Reproduce all of the listing below without alteration.

**** GIVEN DATA ****
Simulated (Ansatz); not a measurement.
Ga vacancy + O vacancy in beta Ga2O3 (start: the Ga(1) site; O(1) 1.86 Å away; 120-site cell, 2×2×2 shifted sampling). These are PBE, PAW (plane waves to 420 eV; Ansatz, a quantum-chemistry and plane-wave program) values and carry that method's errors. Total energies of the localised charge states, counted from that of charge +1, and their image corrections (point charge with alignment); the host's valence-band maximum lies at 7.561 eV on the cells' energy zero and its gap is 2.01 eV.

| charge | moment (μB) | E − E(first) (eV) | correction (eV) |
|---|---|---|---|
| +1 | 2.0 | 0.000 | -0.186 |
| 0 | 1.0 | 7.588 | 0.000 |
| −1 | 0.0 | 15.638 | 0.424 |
****

## TASK RESULT
Simulated (Ansatz); not a measurement.
Ga vacancy + O vacancy in beta Ga2O3 (start: the Ga(1) site; O(1) 1.86 Å away; 120-site cell, 2×2×2 shifted sampling). These are PBE, PAW (plane waves to 420 eV; Ansatz, a quantum-chemistry and plane-wave program) values and carry that method's errors. Total energies of the localised charge states, counted from that of charge +1, and their image corrections (point charge with alignment); the host's valence-band maximum lies at 7.561 eV on the cells' energy zero and its gap is 2.01 eV.

| charge | moment (μB) | E − E(first) (eV) | correction (eV) |
|---|---|---|---|
| +1 | 2.0 | 0.000 | -0.186 |
| 0 | 1.0 | 7.588 | 0.000 |
| −1 | 0.0 | 15.638 | 0.424 |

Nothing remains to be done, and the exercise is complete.